Keeping every character as it is, transcribe the entries below.

╭──
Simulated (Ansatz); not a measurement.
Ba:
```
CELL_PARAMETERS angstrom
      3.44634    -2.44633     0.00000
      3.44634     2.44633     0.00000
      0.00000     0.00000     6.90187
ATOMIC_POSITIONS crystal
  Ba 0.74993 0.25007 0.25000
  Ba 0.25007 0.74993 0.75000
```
╰──

■ WRITTEN REPLY:
Simulated (Ansatz); not a measurement.
Ba:
```
CELL_PARAMETERS angstrom
      3.44634    -2.44633     0.00000
      3.44634     2.44633     0.00000
      0.00000     0.00000     6.90187
ATOMIC_POSITIONS crystal
  Ba 0.74993 0.25007 0.25000
  Ba 0.25007 0.74993 0.75000
```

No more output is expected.